Every single entry needs to appear again exactly as given.

- _Source information_:

=-=-=

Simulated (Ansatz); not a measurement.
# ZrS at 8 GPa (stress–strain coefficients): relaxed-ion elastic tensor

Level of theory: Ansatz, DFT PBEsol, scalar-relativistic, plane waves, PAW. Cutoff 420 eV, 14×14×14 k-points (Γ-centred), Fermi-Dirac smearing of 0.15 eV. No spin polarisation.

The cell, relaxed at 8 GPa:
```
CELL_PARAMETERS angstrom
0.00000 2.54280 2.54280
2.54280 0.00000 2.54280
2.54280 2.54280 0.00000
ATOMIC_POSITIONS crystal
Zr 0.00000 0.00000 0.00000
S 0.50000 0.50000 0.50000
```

=-=-=

- _Your response_:
Simulated (Ansatz); not a measurement.
# ZrS at 8 GPa (stress–strain coefficients): relaxed-ion elastic tensor

Level of theory: Ansatz, DFT PBEsol, scalar-relativistic, plane waves, PAW. Cutoff 420 eV, 14×14×14 k-points (Γ-centred), Fermi-Dirac smearing of 0.15 eV. No spin polarisation.

The cell, relaxed at 8 GPa:
```
CELL_PARAMETERS angstrom
0.00000 2.54280 2.54280
2.54280 0.00000 2.54280
2.54280 2.54280 0.00000
ATOMIC_POSITIONS crystal
Zr 0.00000 0.00000 0.00000
S 0.50000 0.50000 0.50000
```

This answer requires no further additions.